- [Brief]
All of the data must be retyped exactly, with nothing left out.

[Listed entries Boundary: Start]
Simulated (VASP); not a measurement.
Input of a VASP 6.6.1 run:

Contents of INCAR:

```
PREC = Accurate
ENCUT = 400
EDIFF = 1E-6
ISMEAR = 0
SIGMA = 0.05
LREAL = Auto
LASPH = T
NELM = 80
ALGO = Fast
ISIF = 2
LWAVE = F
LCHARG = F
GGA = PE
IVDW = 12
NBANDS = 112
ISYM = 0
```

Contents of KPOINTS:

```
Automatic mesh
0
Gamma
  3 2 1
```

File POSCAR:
[Listed entries Boundary: End]

- [Written response]
Simulated (VASP); not a measurement.
Input of a VASP 6.6.1 run:

Contents of INCAR:

```
PREC = Accurate
ENCUT = 400
EDIFF = 1E-6
ISMEAR = 0
SIGMA = 0.05
LREAL = Auto
LASPH = T
NELM = 80
ALGO = Fast
ISIF = 2
LWAVE = F
LCHARG = F
GGA = PE
IVDW = 12
NBANDS = 112
ISYM = 0
```

Contents of KPOINTS:

```
Automatic mesh
0
Gamma
  3 2 1
```

File POSCAR:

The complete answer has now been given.